Material shown.
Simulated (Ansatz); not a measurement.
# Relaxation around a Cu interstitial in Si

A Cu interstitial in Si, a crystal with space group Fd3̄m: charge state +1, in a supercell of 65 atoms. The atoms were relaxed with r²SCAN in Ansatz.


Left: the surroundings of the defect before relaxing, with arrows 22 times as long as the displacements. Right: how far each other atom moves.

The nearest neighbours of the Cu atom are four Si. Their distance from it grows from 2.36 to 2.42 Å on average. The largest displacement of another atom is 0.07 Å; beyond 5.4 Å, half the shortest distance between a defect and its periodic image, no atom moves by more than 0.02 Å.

Activity.
Write the records out again, character for character.

Answer area.
Simulated (Ansatz); not a measurement.
# Relaxation around a Cu interstitial in Si

A Cu interstitial in Si, a crystal with space group Fd3̄m: charge state +1, in a supercell of 65 atoms. The atoms were relaxed with r²SCAN in Ansatz.


Left: the surroundings of the defect before relaxing, with arrows 22 times as long as the displacements. Right: how far each other atom moves.

The nearest neighbours of the Cu atom are four Si. Their distance from it grows from 2.36 to 2.42 Å on average. The largest displacement of another atom is 0.07 Å; beyond 5.4 Å, half the shortest distance between a defect and its periodic image, no atom moves by more than 0.02 Å.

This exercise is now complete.